▶ [TASK ITEM]
Print the records exactly. Miss nothing.

_____

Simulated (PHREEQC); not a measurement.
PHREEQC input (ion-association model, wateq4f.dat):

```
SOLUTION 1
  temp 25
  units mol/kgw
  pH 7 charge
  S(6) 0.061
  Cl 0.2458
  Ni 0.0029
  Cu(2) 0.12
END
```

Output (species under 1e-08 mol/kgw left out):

_____

▶ [EXERCISE RESPONSE]
Simulated (PHREEQC); not a measurement.
PHREEQC input (ion-association model, wateq4f.dat):

```
SOLUTION 1
  temp 25
  units mol/kgw
  pH 7 charge
  S(6) 0.061
  Cl 0.2458
  Ni 0.0029
  Cu(2) 0.12
END
```

Output (species under 1e-08 mol/kgw left out):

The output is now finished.